- [Provided information]:
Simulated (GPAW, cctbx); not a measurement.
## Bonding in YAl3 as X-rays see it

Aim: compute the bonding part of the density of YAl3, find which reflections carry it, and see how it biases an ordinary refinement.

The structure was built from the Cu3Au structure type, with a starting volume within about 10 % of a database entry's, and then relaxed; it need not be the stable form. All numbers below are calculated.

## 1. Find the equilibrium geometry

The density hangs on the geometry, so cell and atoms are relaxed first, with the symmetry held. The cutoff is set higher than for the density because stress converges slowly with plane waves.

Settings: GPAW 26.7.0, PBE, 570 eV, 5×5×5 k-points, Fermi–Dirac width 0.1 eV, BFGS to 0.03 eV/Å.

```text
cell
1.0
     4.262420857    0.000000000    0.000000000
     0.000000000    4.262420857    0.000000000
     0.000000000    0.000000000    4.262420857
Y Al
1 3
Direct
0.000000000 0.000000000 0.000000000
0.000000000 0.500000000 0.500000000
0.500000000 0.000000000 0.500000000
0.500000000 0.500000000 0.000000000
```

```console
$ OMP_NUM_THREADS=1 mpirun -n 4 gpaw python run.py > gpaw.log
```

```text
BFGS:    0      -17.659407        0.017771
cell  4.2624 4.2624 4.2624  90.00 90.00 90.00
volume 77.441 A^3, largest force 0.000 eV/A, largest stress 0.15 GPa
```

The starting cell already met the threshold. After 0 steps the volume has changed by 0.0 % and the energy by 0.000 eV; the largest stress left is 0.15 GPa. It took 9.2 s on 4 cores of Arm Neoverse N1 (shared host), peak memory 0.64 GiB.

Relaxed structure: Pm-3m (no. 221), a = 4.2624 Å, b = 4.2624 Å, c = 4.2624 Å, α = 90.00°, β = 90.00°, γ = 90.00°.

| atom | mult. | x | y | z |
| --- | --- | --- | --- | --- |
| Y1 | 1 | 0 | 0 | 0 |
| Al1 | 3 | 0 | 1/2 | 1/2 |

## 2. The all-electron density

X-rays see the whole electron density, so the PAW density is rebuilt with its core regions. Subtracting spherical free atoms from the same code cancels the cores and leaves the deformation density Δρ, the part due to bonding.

- [Required action]:
Give back exactly what runs from the first line of the listing above to the line that contains "Aim: compute the", keeping both end lines.

- [Solution]:
Simulated (GPAW, cctbx); not a measurement.
## Bonding in YAl3 as X-rays see it

Aim: compute the bonding part of the density of YAl3, find which reflections carry it, and see how it biases an ordinary refinement.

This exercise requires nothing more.